EXERCISE -
Print out the full listing exactly as it reads.

EXTRACTED RECORDS -
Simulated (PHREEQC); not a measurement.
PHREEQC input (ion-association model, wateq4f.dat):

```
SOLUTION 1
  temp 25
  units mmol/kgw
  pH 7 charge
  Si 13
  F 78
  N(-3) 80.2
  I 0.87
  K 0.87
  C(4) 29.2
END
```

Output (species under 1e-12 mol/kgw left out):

EXERCISE ANSWER -
Simulated (PHREEQC); not a measurement.
PHREEQC input (ion-association model, wateq4f.dat):

```
SOLUTION 1
  temp 25
  units mmol/kgw
  pH 7 charge
  Si 13
  F 78
  N(-3) 80.2
  I 0.87
  K 0.87
  C(4) 29.2
END
```

Output (species under 1e-12 mol/kgw left out):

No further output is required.